● **Provided data**:
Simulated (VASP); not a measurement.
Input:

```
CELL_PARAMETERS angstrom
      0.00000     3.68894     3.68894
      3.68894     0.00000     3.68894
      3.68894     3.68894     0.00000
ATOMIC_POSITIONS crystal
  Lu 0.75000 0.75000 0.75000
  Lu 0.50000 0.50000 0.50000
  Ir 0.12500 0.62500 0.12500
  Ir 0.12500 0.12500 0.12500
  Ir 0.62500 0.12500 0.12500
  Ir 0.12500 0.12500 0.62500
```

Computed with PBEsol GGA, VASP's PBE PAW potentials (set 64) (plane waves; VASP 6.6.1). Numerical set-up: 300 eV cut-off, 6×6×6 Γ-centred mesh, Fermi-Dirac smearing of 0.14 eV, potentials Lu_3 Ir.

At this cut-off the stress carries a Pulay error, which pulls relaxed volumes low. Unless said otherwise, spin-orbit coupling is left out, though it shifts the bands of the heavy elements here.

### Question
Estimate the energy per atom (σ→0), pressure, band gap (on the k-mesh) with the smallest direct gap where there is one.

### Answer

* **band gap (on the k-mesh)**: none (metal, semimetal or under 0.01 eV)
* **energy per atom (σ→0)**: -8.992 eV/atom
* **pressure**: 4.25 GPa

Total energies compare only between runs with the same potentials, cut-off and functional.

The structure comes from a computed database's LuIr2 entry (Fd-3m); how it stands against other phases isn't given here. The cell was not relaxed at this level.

● **Exercise**: Reproduce all the data precisely, word for word.

● **Task output**:
Simulated (VASP); not a measurement.
Input:

```
CELL_PARAMETERS angstrom
      0.00000     3.68894     3.68894
      3.68894     0.00000     3.68894
      3.68894     3.68894     0.00000
ATOMIC_POSITIONS crystal
  Lu 0.75000 0.75000 0.75000
  Lu 0.50000 0.50000 0.50000
  Ir 0.12500 0.62500 0.12500
  Ir 0.12500 0.12500 0.12500
  Ir 0.62500 0.12500 0.12500
  Ir 0.12500 0.12500 0.62500
```

Computed with PBEsol GGA, VASP's PBE PAW potentials (set 64) (plane waves; VASP 6.6.1). Numerical set-up: 300 eV cut-off, 6×6×6 Γ-centred mesh, Fermi-Dirac smearing of 0.14 eV, potentials Lu_3 Ir.

At this cut-off the stress carries a Pulay error, which pulls relaxed volumes low. Unless said otherwise, spin-orbit coupling is left out, though it shifts the bands of the heavy elements here.

### Question
Estimate the energy per atom (σ→0), pressure, band gap (on the k-mesh) with the smallest direct gap where there is one.

### Answer

* **band gap (on the k-mesh)**: none (metal, semimetal or under 0.01 eV)
* **energy per atom (σ→0)**: -8.992 eV/atom
* **pressure**: 4.25 GPa

Total energies compare only between runs with the same potentials, cut-off and functional.

The structure comes from a computed database's LuIr2 entry (Fd-3m); how it stands against other phases isn't given here. The cell was not relaxed at this level.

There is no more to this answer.